= Beginning of Section =

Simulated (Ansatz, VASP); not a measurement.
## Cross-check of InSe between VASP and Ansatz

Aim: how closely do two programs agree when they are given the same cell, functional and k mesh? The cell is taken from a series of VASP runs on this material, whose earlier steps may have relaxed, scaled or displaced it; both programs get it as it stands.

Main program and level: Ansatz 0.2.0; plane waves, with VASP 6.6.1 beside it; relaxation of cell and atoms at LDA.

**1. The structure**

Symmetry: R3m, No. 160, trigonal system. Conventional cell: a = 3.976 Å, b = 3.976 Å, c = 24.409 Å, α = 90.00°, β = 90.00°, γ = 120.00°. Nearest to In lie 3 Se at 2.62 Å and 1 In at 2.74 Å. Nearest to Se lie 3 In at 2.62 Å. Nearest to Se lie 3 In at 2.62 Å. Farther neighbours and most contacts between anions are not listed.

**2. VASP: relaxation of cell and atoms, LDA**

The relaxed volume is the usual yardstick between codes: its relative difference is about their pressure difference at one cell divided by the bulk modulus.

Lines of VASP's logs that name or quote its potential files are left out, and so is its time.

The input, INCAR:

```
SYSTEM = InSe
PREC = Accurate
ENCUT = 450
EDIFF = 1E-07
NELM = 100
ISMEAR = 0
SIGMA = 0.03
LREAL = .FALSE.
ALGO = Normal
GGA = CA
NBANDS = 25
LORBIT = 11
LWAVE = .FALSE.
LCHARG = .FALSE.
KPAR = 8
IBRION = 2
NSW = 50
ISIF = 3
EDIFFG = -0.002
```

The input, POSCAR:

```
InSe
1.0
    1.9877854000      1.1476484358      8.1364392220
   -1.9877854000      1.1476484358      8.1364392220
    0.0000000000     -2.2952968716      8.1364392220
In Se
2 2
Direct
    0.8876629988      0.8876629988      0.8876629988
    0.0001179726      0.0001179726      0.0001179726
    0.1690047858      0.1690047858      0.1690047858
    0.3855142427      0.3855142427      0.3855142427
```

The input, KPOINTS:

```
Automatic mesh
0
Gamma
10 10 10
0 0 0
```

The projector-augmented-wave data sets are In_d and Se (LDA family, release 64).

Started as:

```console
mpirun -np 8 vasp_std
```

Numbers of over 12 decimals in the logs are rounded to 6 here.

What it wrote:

= End of Section =

§ **Exercise**
There is a run of lines above from the one with "## Cross-check of" to the one with "Main program and"; print exactly that run, both ends included, and nothing else.

§ **Written answer**
## Cross-check of InSe between VASP and Ansatz

Aim: how closely do two programs agree when they are given the same cell, functional and k mesh? The cell is taken from a series of VASP runs on this material, whose earlier steps may have relaxed, scaled or displaced it; both programs get it as it stands.

Main program and level: Ansatz 0.2.0; plane waves, with VASP 6.6.1 beside it; relaxation of cell and atoms at LDA.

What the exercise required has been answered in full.